• Brief
Retype every entry below without any change.

==== Data supplied

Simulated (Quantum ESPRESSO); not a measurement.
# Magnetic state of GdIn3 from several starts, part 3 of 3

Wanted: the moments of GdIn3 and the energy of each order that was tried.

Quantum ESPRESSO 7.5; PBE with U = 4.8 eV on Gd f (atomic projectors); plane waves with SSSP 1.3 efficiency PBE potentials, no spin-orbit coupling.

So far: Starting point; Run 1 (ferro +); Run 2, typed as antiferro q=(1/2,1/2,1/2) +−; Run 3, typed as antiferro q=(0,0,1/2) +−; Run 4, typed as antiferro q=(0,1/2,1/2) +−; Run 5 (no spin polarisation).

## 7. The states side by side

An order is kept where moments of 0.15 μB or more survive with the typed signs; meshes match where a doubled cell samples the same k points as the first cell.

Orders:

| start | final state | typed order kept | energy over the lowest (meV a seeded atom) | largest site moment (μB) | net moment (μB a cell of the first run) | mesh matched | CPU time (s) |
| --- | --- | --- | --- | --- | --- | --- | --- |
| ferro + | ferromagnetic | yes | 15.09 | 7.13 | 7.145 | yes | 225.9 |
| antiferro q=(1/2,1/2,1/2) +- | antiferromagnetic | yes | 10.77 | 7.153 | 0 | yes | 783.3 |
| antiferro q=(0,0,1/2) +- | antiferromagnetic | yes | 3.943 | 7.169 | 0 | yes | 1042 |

========

• Exercise solution
Simulated (Quantum ESPRESSO); not a measurement.
# Magnetic state of GdIn3 from several starts, part 3 of 3

Wanted: the moments of GdIn3 and the energy of each order that was tried.

Quantum ESPRESSO 7.5; PBE with U = 4.8 eV on Gd f (atomic projectors); plane waves with SSSP 1.3 efficiency PBE potentials, no spin-orbit coupling.

So far: Starting point; Run 1 (ferro +); Run 2, typed as antiferro q=(1/2,1/2,1/2) +−; Run 3, typed as antiferro q=(0,0,1/2) +−; Run 4, typed as antiferro q=(0,1/2,1/2) +−; Run 5 (no spin polarisation).

## 7. The states side by side

An order is kept where moments of 0.15 μB or more survive with the typed signs; meshes match where a doubled cell samples the same k points as the first cell.

Orders:

| start | final state | typed order kept | energy over the lowest (meV a seeded atom) | largest site moment (μB) | net moment (μB a cell of the first run) | mesh matched | CPU time (s) |
| --- | --- | --- | --- | --- | --- | --- | --- |
| ferro + | ferromagnetic | yes | 15.09 | 7.13 | 7.145 | yes | 225.9 |
| antiferro q=(1/2,1/2,1/2) +- | antiferromagnetic | yes | 10.77 | 7.153 | 0 | yes | 783.3 |
| antiferro q=(0,0,1/2) +- | antiferromagnetic | yes | 3.943 | 7.169 | 0 | yes | 1042 |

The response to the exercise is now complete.